▶ EXERCISE DATA:
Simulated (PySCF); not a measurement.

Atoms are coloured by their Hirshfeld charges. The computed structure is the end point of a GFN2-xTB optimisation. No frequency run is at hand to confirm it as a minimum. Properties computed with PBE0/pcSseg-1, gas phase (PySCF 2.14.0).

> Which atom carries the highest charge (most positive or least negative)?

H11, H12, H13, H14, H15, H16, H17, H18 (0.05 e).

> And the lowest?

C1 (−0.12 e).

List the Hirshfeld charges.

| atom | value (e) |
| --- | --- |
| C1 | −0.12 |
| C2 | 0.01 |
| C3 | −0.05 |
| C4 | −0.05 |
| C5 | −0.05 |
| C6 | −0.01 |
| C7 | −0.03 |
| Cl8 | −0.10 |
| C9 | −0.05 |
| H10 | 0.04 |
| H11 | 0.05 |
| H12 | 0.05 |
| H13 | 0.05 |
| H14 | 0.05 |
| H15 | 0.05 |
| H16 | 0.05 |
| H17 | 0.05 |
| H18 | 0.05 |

▶ TASK ITEM:
Print the material exactly as written, omitting nothing.

▶ TASK SOLUTION:
Simulated (PySCF); not a measurement.

Atoms are coloured by their Hirshfeld charges. The computed structure is the end point of a GFN2-xTB optimisation. No frequency run is at hand to confirm it as a minimum. Properties computed with PBE0/pcSseg-1, gas phase (PySCF 2.14.0).

> Which atom carries the highest charge (most positive or least negative)?

H11, H12, H13, H14, H15, H16, H17, H18 (0.05 e).

> And the lowest?

C1 (−0.12 e).

List the Hirshfeld charges.

| atom | value (e) |
| --- | --- |
| C1 | −0.12 |
| C2 | 0.01 |
| C3 | −0.05 |
| C4 | −0.05 |
| C5 | −0.05 |
| C6 | −0.01 |
| C7 | −0.03 |
| Cl8 | −0.10 |
| C9 | −0.05 |
| H10 | 0.04 |
| H11 | 0.05 |
| H12 | 0.05 |
| H13 | 0.05 |
| H14 | 0.05 |
| H15 | 0.05 |
| H16 | 0.05 |
| H17 | 0.05 |
| H18 | 0.05 |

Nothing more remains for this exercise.